--- WORK ITEM ---
Please give back word for word the lines below, from the first one through the one with "POTCAR, in this".

►

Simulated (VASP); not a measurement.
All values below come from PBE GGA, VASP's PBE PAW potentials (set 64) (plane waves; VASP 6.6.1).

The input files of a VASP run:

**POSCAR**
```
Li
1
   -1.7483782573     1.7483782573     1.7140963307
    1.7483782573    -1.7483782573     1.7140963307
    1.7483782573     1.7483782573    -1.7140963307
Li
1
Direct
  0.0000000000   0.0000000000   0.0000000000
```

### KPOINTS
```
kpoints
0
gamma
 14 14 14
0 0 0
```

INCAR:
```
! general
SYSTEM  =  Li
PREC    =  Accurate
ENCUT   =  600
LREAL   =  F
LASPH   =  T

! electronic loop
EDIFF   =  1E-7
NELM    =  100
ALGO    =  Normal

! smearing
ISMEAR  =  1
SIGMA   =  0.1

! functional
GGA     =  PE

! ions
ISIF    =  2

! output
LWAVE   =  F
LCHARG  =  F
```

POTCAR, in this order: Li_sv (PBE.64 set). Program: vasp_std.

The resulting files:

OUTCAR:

◄

--- EXERCISE RESPONSE ---
Simulated (VASP); not a measurement.
All values below come from PBE GGA, VASP's PBE PAW potentials (set 64) (plane waves; VASP 6.6.1).

The input files of a VASP run:

**POSCAR**
```
Li
1
   -1.7483782573     1.7483782573     1.7140963307
    1.7483782573    -1.7483782573     1.7140963307
    1.7483782573     1.7483782573    -1.7140963307
Li
1
Direct
  0.0000000000   0.0000000000   0.0000000000
```

### KPOINTS
```
kpoints
0
gamma
 14 14 14
0 0 0
```

INCAR:
```
! general
SYSTEM  =  Li
PREC    =  Accurate
ENCUT   =  600
LREAL   =  F
LASPH   =  T

! electronic loop
EDIFF   =  1E-7
NELM    =  100
ALGO    =  Normal

! smearing
ISMEAR  =  1
SIGMA   =  0.1

! functional
GGA     =  PE

! ions
ISIF    =  2

! output
LWAVE   =  F
LCHARG  =  F
```

POTCAR, in this order: Li_sv (PBE.64 set). Program: vasp_std.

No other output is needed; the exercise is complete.